□ □ □ □ □ □ □

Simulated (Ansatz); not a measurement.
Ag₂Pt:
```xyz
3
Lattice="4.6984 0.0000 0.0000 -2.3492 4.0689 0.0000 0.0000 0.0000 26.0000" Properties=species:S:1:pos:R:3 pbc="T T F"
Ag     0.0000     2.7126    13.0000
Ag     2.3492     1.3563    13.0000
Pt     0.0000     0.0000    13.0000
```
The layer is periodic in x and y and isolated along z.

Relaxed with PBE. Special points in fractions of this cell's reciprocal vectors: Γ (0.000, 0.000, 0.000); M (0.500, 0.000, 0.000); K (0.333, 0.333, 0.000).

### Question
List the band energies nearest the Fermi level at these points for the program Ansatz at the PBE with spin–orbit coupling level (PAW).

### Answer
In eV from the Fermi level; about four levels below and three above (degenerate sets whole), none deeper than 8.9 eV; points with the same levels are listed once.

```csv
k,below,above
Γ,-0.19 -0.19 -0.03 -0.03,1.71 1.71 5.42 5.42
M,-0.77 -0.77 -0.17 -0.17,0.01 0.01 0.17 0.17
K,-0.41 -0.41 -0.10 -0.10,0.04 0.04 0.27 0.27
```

□ □ □ □ □ □ □

▶ **ASSIGNED TASK**:
Return the whole listing exactly.

▶ **ANSWER BOX**:
Simulated (Ansatz); not a measurement.
Ag₂Pt:
```xyz
3
Lattice="4.6984 0.0000 0.0000 -2.3492 4.0689 0.0000 0.0000 0.0000 26.0000" Properties=species:S:1:pos:R:3 pbc="T T F"
Ag     0.0000     2.7126    13.0000
Ag     2.3492     1.3563    13.0000
Pt     0.0000     0.0000    13.0000
```
The layer is periodic in x and y and isolated along z.

Relaxed with PBE. Special points in fractions of this cell's reciprocal vectors: Γ (0.000, 0.000, 0.000); M (0.500, 0.000, 0.000); K (0.333, 0.333, 0.000).

### Question
List the band energies nearest the Fermi level at these points for the program Ansatz at the PBE with spin–orbit coupling level (PAW).

### Answer
In eV from the Fermi level; about four levels below and three above (degenerate sets whole), none deeper than 8.9 eV; points with the same levels are listed once.

```csv
k,below,above
Γ,-0.19 -0.19 -0.03 -0.03,1.71 1.71 5.42 5.42
M,-0.77 -0.77 -0.17 -0.17,0.01 0.01 0.17 0.17
K,-0.41 -0.41 -0.10 -0.10,0.04 0.04 0.27 0.27
```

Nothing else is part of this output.